All the entries that follow must be written out again exactly.

▼

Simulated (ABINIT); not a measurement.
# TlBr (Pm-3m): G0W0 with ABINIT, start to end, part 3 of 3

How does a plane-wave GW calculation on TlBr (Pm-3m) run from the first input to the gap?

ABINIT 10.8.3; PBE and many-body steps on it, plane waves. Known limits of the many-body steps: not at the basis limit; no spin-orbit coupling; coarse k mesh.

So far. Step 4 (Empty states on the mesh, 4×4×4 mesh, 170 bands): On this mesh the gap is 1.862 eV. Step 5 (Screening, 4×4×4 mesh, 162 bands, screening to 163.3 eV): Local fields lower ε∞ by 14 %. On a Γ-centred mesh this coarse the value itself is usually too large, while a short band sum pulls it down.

▲

| Your solution |
Simulated (ABINIT); not a measurement.
# TlBr (Pm-3m): G0W0 with ABINIT, start to end, part 3 of 3

How does a plane-wave GW calculation on TlBr (Pm-3m) run from the first input to the gap?

ABINIT 10.8.3; PBE and many-body steps on it, plane waves. Known limits of the many-body steps: not at the basis limit; no spin-orbit coupling; coarse k mesh.

So far. Step 4 (Empty states on the mesh, 4×4×4 mesh, 170 bands): On this mesh the gap is 1.862 eV. Step 5 (Screening, 4×4×4 mesh, 162 bands, screening to 163.3 eV): Local fields lower ε∞ by 14 %. On a Γ-centred mesh this coarse the value itself is usually too large, while a short band sum pulls it down.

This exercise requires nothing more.